> Work order
Lines to restate from the data below: from the one containing "A Moseley plot: square" to the one containing "The dashed line", both included. Give them again exactly, and only them.

═══ Provided records ═══

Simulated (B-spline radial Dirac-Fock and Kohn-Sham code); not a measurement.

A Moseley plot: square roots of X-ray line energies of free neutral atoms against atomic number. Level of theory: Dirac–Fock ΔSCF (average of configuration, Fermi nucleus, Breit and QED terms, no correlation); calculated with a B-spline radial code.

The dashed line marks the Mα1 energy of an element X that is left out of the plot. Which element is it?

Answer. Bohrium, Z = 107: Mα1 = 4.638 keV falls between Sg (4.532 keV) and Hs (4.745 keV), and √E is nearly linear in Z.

═══

> Worked solution
A Moseley plot: square roots of X-ray line energies of free neutral atoms against atomic number. Level of theory: Dirac–Fock ΔSCF (average of configuration, Fermi nucleus, Breit and QED terms, no correlation); calculated with a B-spline radial code.

The dashed line marks the Mα1 energy of an element X that is left out of the plot. Which element is it?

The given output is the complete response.